● **Dataset**
_ _ _ _ _

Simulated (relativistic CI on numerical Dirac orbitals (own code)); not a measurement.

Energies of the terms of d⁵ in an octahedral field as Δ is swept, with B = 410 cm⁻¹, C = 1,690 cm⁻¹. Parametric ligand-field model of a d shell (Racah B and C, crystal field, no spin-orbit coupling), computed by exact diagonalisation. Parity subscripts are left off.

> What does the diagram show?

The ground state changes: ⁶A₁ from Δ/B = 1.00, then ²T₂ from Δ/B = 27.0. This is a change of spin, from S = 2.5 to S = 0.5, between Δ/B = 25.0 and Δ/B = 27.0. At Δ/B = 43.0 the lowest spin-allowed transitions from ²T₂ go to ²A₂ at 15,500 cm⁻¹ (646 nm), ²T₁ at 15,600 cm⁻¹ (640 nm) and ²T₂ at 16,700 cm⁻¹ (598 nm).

_ _ _ _ _

● **Brief**
Once you reach the line with "Energies of the" in the data above, copy it and every line after it exactly, up to and including the line with "the diagram show?".

● **Written response**
Energies of the terms of d⁵ in an octahedral field as Δ is swept, with B = 410 cm⁻¹, C = 1,690 cm⁻¹. Parametric ligand-field model of a d shell (Racah B and C, crystal field, no spin-orbit coupling), computed by exact diagonalisation. Parity subscripts are left off.

> What does the diagram show?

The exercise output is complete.